» **Requirement**
The entries shown below are to be printed in full, unaltered.

» **Exercise data**
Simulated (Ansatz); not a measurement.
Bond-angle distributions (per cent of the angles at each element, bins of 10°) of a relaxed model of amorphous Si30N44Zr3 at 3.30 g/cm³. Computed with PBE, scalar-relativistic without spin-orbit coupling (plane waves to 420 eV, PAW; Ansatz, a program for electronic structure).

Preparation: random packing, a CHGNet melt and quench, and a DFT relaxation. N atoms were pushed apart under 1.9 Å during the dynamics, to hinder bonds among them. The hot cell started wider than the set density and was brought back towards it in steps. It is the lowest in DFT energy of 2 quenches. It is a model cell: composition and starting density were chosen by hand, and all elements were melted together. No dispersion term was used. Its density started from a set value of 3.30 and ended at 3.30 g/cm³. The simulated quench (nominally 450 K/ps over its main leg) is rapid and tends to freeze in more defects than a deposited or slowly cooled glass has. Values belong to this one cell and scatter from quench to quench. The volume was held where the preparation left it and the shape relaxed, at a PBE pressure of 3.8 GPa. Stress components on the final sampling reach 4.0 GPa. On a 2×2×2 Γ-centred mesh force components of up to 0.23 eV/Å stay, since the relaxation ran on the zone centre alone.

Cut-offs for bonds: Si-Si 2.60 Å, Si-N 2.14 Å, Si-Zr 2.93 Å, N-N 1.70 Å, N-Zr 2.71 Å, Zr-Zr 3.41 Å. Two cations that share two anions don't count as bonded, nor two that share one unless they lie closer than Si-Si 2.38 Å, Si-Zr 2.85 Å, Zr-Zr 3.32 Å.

» **Expected answer**
Simulated (Ansatz); not a measurement.
Bond-angle distributions (per cent of the angles at each element, bins of 10°) of a relaxed model of amorphous Si30N44Zr3 at 3.30 g/cm³. Computed with PBE, scalar-relativistic without spin-orbit coupling (plane waves to 420 eV, PAW; Ansatz, a program for electronic structure).

Preparation: random packing, a CHGNet melt and quench, and a DFT relaxation. N atoms were pushed apart under 1.9 Å during the dynamics, to hinder bonds among them. The hot cell started wider than the set density and was brought back towards it in steps. It is the lowest in DFT energy of 2 quenches. It is a model cell: composition and starting density were chosen by hand, and all elements were melted together. No dispersion term was used. Its density started from a set value of 3.30 and ended at 3.30 g/cm³. The simulated quench (nominally 450 K/ps over its main leg) is rapid and tends to freeze in more defects than a deposited or slowly cooled glass has. Values belong to this one cell and scatter from quench to quench. The volume was held where the preparation left it and the shape relaxed, at a PBE pressure of 3.8 GPa. Stress components on the final sampling reach 4.0 GPa. On a 2×2×2 Γ-centred mesh force components of up to 0.23 eV/Å stay, since the relaxation ran on the zone centre alone.

Cut-offs for bonds: Si-Si 2.60 Å, Si-N 2.14 Å, Si-Zr 2.93 Å, N-N 1.70 Å, N-Zr 2.71 Å, Zr-Zr 3.41 Å. Two cations that share two anions don't count as bonded, nor two that share one unless they lie closer than Si-Si 2.38 Å, Si-Zr 2.85 Å, Zr-Zr 3.32 Å.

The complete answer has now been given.